→ **Data under study**
=== Section Start ===
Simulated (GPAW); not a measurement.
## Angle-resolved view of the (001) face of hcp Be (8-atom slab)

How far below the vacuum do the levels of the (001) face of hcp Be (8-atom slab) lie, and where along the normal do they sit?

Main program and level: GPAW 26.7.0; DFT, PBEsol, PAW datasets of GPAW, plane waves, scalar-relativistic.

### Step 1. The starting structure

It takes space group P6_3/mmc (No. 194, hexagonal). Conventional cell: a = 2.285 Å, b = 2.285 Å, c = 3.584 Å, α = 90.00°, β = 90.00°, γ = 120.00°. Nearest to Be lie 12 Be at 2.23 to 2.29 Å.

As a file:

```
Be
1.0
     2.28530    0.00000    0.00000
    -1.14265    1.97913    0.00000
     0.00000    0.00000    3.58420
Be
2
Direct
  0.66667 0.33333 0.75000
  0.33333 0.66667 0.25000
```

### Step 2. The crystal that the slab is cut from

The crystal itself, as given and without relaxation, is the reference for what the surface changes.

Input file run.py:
=== Section End ===

Start with the line above that contains "### Step 2." and stop after the line that contains "The crystal itself, as". Output those lines exactly, and only those.

### Step 2. The crystal that the slab is cut from

The crystal itself, as given and without relaxation, is the reference for what the surface changes.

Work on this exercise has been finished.